(Information provided):
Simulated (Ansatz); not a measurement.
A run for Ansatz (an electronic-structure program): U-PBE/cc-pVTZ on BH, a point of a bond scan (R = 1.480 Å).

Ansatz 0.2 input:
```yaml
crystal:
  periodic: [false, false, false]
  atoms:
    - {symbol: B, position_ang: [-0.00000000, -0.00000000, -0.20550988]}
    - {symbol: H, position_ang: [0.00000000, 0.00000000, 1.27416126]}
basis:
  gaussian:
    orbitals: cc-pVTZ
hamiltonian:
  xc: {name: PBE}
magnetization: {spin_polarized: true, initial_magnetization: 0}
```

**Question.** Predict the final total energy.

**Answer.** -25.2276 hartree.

(Work task):
Only the lines from the first line of the records through the one containing "final total energy." should be reproduced, exactly, with both of them included.

(Written solution):
Simulated (Ansatz); not a measurement.
A run for Ansatz (an electronic-structure program): U-PBE/cc-pVTZ on BH, a point of a bond scan (R = 1.480 Å).

Ansatz 0.2 input:
```yaml
crystal:
  periodic: [false, false, false]
  atoms:
    - {symbol: B, position_ang: [-0.00000000, -0.00000000, -0.20550988]}
    - {symbol: H, position_ang: [0.00000000, 0.00000000, 1.27416126]}
basis:
  gaussian:
    orbitals: cc-pVTZ
hamiltonian:
  xc: {name: PBE}
magnetization: {spin_polarized: true, initial_magnetization: 0}
```

**Question.** Predict the final total energy.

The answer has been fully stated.